--- DATA TO EXAMINE Enclosed Below ---

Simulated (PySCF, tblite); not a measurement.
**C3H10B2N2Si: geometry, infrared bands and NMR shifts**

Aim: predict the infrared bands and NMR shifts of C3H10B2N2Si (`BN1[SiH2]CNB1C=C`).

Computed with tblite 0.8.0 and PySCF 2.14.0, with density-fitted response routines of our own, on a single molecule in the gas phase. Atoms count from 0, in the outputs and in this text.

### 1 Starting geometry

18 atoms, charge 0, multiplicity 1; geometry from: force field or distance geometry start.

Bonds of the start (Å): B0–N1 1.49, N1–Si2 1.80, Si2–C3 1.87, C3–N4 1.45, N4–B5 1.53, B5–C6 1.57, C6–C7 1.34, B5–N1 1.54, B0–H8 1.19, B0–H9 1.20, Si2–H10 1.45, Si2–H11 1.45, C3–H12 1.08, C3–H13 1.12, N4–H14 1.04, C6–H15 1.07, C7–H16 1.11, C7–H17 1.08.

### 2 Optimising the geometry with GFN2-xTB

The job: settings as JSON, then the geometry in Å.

--- End of Enclosed DATA TO EXAMINE ---

**REQUIRED ACTION:** Retype each entry exactly, leaving none of them out.

**TASK OUTPUT:**
Simulated (PySCF, tblite); not a measurement.
**C3H10B2N2Si: geometry, infrared bands and NMR shifts**

Aim: predict the infrared bands and NMR shifts of C3H10B2N2Si (`BN1[SiH2]CNB1C=C`).

Computed with tblite 0.8.0 and PySCF 2.14.0, with density-fitted response routines of our own, on a single molecule in the gas phase. Atoms count from 0, in the outputs and in this text.

### 1 Starting geometry

18 atoms, charge 0, multiplicity 1; geometry from: force field or distance geometry start.

Bonds of the start (Å): B0–N1 1.49, N1–Si2 1.80, Si2–C3 1.87, C3–N4 1.45, N4–B5 1.53, B5–C6 1.57, C6–C7 1.34, B5–N1 1.54, B0–H8 1.19, B0–H9 1.20, Si2–H10 1.45, Si2–H11 1.45, C3–H12 1.08, C3–H13 1.12, N4–H14 1.04, C6–H15 1.07, C7–H16 1.11, C7–H17 1.08.

### 2 Optimising the geometry with GFN2-xTB

The job: settings as JSON, then the geometry in Å.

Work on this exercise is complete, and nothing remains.